### DATA EXTRACTS
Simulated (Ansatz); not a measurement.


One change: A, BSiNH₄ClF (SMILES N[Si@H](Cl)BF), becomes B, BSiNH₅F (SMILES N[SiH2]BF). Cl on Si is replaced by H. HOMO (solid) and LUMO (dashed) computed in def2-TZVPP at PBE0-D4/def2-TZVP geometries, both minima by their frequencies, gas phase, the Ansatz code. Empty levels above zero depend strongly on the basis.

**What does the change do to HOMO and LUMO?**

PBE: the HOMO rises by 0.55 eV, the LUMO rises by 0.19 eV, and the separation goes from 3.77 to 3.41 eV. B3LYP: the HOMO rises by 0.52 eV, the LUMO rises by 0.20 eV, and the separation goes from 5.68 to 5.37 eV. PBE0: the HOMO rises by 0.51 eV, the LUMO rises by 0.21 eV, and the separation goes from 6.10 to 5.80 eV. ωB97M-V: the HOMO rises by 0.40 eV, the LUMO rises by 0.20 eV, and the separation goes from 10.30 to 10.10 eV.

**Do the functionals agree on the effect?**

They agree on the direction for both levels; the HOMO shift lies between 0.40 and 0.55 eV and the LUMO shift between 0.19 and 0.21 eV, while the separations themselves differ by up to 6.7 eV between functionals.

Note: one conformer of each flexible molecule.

### TASK ITEM
Begin at the first line of the records above and quote every line verbatim through the one that contains "They agree on".

### WRITTEN RESPONSE
Simulated (Ansatz); not a measurement.


One change: A, BSiNH₄ClF (SMILES N[Si@H](Cl)BF), becomes B, BSiNH₅F (SMILES N[SiH2]BF). Cl on Si is replaced by H. HOMO (solid) and LUMO (dashed) computed in def2-TZVPP at PBE0-D4/def2-TZVP geometries, both minima by their frequencies, gas phase, the Ansatz code. Empty levels above zero depend strongly on the basis.

**What does the change do to HOMO and LUMO?**

PBE: the HOMO rises by 0.55 eV, the LUMO rises by 0.19 eV, and the separation goes from 3.77 to 3.41 eV. B3LYP: the HOMO rises by 0.52 eV, the LUMO rises by 0.20 eV, and the separation goes from 5.68 to 5.37 eV. PBE0: the HOMO rises by 0.51 eV, the LUMO rises by 0.21 eV, and the separation goes from 6.10 to 5.80 eV. ωB97M-V: the HOMO rises by 0.40 eV, the LUMO rises by 0.20 eV, and the separation goes from 10.30 to 10.10 eV.

**Do the functionals agree on the effect?**

They agree on the direction for both levels; the HOMO shift lies between 0.40 and 0.55 eV and the LUMO shift between 0.19 and 0.21 eV, while the separations themselves differ by up to 6.7 eV between functionals.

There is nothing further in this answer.